- Opening Delimiter -
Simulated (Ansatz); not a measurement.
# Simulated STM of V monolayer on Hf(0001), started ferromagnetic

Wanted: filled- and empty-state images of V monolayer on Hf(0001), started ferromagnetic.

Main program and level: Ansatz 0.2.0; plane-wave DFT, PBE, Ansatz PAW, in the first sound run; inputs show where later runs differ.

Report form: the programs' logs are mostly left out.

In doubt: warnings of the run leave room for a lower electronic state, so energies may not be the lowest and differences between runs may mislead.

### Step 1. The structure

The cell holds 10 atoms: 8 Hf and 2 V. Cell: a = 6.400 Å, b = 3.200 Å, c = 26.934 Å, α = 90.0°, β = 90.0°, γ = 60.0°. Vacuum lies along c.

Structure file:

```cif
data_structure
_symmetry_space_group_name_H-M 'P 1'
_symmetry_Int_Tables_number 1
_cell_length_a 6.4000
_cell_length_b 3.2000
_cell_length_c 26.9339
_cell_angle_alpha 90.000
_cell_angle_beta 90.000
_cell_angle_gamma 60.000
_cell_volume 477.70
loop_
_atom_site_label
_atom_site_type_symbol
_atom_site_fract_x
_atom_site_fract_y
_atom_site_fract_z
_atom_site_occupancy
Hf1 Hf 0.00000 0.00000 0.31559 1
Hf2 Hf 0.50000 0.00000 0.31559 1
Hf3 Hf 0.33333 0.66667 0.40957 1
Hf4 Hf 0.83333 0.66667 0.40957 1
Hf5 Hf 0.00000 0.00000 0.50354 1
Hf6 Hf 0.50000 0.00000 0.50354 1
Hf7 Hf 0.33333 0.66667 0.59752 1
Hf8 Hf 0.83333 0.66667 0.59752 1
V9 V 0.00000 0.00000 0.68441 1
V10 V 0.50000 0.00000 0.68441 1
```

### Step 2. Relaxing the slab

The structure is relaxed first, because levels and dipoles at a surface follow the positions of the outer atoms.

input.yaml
- Closing Delimiter -

:: Work instruction ::
Return the entries exactly through the "The structure is" line.

:: Written answer ::
Simulated (Ansatz); not a measurement.
# Simulated STM of V monolayer on Hf(0001), started ferromagnetic

Wanted: filled- and empty-state images of V monolayer on Hf(0001), started ferromagnetic.

Main program and level: Ansatz 0.2.0; plane-wave DFT, PBE, Ansatz PAW, in the first sound run; inputs show where later runs differ.

Report form: the programs' logs are mostly left out.

In doubt: warnings of the run leave room for a lower electronic state, so energies may not be the lowest and differences between runs may mislead.

### Step 1. The structure

The cell holds 10 atoms: 8 Hf and 2 V. Cell: a = 6.400 Å, b = 3.200 Å, c = 26.934 Å, α = 90.0°, β = 90.0°, γ = 60.0°. Vacuum lies along c.

Structure file:

```cif
data_structure
_symmetry_space_group_name_H-M 'P 1'
_symmetry_Int_Tables_number 1
_cell_length_a 6.4000
_cell_length_b 3.2000
_cell_length_c 26.9339
_cell_angle_alpha 90.000
_cell_angle_beta 90.000
_cell_angle_gamma 60.000
_cell_volume 477.70
loop_
_atom_site_label
_atom_site_type_symbol
_atom_site_fract_x
_atom_site_fract_y
_atom_site_fract_z
_atom_site_occupancy
Hf1 Hf 0.00000 0.00000 0.31559 1
Hf2 Hf 0.50000 0.00000 0.31559 1
Hf3 Hf 0.33333 0.66667 0.40957 1
Hf4 Hf 0.83333 0.66667 0.40957 1
Hf5 Hf 0.00000 0.00000 0.50354 1
Hf6 Hf 0.50000 0.00000 0.50354 1
Hf7 Hf 0.33333 0.66667 0.59752 1
Hf8 Hf 0.83333 0.66667 0.59752 1
V9 V 0.00000 0.00000 0.68441 1
V10 V 0.50000 0.00000 0.68441 1
```

### Step 2. Relaxing the slab

The structure is relaxed first, because levels and dipoles at a surface follow the positions of the outer atoms.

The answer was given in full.